> **WORK ORDER**: The expected answer holds every line from the first line of the data below through the line containing "## 1. Starting point", exactly as written, and no other line.

> **RECORDS SUPPLIED**:
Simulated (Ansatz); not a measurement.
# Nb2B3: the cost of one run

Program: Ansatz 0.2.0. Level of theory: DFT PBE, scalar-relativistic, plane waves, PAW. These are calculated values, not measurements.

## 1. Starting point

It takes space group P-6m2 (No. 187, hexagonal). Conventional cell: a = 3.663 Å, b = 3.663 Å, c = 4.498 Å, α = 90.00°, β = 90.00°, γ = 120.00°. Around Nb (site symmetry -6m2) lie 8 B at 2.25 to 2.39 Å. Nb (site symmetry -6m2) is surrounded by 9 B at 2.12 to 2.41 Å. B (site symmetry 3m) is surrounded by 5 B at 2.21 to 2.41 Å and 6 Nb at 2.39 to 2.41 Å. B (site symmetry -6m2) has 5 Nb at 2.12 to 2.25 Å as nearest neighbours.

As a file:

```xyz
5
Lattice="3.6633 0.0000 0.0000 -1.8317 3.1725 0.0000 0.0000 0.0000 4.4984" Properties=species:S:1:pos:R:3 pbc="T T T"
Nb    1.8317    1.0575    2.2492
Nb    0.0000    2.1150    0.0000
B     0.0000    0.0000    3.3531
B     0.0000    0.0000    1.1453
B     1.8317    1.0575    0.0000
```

> **RESPONSE**:
Simulated (Ansatz); not a measurement.
# Nb2B3: the cost of one run

Program: Ansatz 0.2.0. Level of theory: DFT PBE, scalar-relativistic, plane waves, PAW. These are calculated values, not measurements.

## 1. Starting point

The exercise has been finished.